§ TASK ITEM
Give the data back exactly as it stands.

(Beginning of RECORDS PROVIDED)

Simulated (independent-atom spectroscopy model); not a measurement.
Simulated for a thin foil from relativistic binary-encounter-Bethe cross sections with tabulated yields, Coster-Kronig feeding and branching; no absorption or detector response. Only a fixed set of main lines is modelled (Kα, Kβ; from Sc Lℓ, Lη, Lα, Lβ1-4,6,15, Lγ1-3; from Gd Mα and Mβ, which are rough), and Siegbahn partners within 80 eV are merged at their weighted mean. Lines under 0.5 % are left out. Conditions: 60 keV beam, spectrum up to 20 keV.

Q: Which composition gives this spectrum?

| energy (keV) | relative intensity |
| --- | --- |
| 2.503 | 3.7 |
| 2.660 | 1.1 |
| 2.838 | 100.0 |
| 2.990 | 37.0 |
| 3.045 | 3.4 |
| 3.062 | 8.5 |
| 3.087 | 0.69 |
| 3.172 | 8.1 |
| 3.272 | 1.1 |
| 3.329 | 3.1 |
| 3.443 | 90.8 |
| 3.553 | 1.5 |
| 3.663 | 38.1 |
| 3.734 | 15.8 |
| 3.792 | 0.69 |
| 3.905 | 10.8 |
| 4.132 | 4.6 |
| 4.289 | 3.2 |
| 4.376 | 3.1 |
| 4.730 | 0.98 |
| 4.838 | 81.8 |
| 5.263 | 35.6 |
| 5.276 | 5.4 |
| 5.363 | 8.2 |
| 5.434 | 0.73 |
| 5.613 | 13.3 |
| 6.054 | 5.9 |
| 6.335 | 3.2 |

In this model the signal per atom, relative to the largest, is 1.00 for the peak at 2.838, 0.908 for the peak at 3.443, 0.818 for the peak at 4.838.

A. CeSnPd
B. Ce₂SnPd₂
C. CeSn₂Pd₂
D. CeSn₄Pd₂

(End of RECORDS PROVIDED)

§ EXERCISE RESPONSE
Simulated (independent-atom spectroscopy model); not a measurement.
Simulated for a thin foil from relativistic binary-encounter-Bethe cross sections with tabulated yields, Coster-Kronig feeding and branching; no absorption or detector response. Only a fixed set of main lines is modelled (Kα, Kβ; from Sc Lℓ, Lη, Lα, Lβ1-4,6,15, Lγ1-3; from Gd Mα and Mβ, which are rough), and Siegbahn partners within 80 eV are merged at their weighted mean. Lines under 0.5 % are left out. Conditions: 60 keV beam, spectrum up to 20 keV.

Q: Which composition gives this spectrum?

| energy (keV) | relative intensity |
| --- | --- |
| 2.503 | 3.7 |
| 2.660 | 1.1 |
| 2.838 | 100.0 |
| 2.990 | 37.0 |
| 3.045 | 3.4 |
| 3.062 | 8.5 |
| 3.087 | 0.69 |
| 3.172 | 8.1 |
| 3.272 | 1.1 |
| 3.329 | 3.1 |
| 3.443 | 90.8 |
| 3.553 | 1.5 |
| 3.663 | 38.1 |
| 3.734 | 15.8 |
| 3.792 | 0.69 |
| 3.905 | 10.8 |
| 4.132 | 4.6 |
| 4.289 | 3.2 |
| 4.376 | 3.1 |
| 4.730 | 0.98 |
| 4.838 | 81.8 |
| 5.263 | 35.6 |
| 5.276 | 5.4 |
| 5.363 | 8.2 |
| 5.434 | 0.73 |
| 5.613 | 13.3 |
| 6.054 | 5.9 |
| 6.335 | 3.2 |

In this model the signal per atom, relative to the largest, is 1.00 for the peak at 2.838, 0.908 for the peak at 3.443, 0.818 for the peak at 4.838.

A. CeSnPd
B. Ce₂SnPd₂
C. CeSn₂Pd₂
D. CeSn₄Pd₂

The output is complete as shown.